WORK ORDER: Repeat exactly the lines from the start of the records below through the line that contains "an ideal cut.", including both.

THE DATA:
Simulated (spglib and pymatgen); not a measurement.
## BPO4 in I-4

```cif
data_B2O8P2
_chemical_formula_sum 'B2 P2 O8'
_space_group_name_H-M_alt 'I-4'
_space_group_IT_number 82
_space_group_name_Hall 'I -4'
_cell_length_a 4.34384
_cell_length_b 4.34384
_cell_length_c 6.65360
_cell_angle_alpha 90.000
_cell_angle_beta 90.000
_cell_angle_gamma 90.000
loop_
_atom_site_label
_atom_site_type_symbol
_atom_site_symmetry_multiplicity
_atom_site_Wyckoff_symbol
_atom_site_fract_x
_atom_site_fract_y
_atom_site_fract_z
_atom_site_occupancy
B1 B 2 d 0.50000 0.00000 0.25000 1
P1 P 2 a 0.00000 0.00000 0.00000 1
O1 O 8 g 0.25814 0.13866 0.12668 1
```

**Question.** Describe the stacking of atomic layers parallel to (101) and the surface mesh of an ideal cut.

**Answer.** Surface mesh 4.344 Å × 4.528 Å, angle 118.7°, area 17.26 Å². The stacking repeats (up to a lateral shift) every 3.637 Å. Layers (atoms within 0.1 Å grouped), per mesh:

TASK RESULT:
Simulated (spglib and pymatgen); not a measurement.
## BPO4 in I-4

```cif
data_B2O8P2
_chemical_formula_sum 'B2 P2 O8'
_space_group_name_H-M_alt 'I-4'
_space_group_IT_number 82
_space_group_name_Hall 'I -4'
_cell_length_a 4.34384
_cell_length_b 4.34384
_cell_length_c 6.65360
_cell_angle_alpha 90.000
_cell_angle_beta 90.000
_cell_angle_gamma 90.000
loop_
_atom_site_label
_atom_site_type_symbol
_atom_site_symmetry_multiplicity
_atom_site_Wyckoff_symbol
_atom_site_fract_x
_atom_site_fract_y
_atom_site_fract_z
_atom_site_occupancy
B1 B 2 d 0.50000 0.00000 0.25000 1
P1 P 2 a 0.00000 0.00000 0.00000 1
O1 O 8 g 0.25814 0.13866 0.12668 1
```

**Question.** Describe the stacking of atomic layers parallel to (101) and the surface mesh of an ideal cut.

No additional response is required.